*** Opening INFORMATION SHOWN ***
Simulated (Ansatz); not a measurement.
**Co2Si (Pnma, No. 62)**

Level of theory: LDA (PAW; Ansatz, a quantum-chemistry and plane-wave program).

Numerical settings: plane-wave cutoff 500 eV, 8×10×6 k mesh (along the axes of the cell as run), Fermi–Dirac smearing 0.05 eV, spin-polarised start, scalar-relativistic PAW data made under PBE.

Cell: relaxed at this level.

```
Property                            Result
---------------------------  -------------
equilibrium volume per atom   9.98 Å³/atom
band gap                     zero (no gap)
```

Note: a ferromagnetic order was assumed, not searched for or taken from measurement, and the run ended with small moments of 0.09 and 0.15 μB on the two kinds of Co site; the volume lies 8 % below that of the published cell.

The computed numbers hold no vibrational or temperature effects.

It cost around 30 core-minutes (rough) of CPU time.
*** Closing INFORMATION SHOWN ***

ACTION ITEM. Go through the data above and copy all of it exactly.

EXERCISE SOLUTION.
Simulated (Ansatz); not a measurement.
**Co2Si (Pnma, No. 62)**

Level of theory: LDA (PAW; Ansatz, a quantum-chemistry and plane-wave program).

Numerical settings: plane-wave cutoff 500 eV, 8×10×6 k mesh (along the axes of the cell as run), Fermi–Dirac smearing 0.05 eV, spin-polarised start, scalar-relativistic PAW data made under PBE.

Cell: relaxed at this level.

```
Property                            Result
---------------------------  -------------
equilibrium volume per atom   9.98 Å³/atom
band gap                     zero (no gap)
```

Note: a ferromagnetic order was assumed, not searched for or taken from measurement, and the run ended with small moments of 0.09 and 0.15 μB on the two kinds of Co site; the volume lies 8 % below that of the published cell.

The computed numbers hold no vibrational or temperature effects.

It cost around 30 core-minutes (rough) of CPU time.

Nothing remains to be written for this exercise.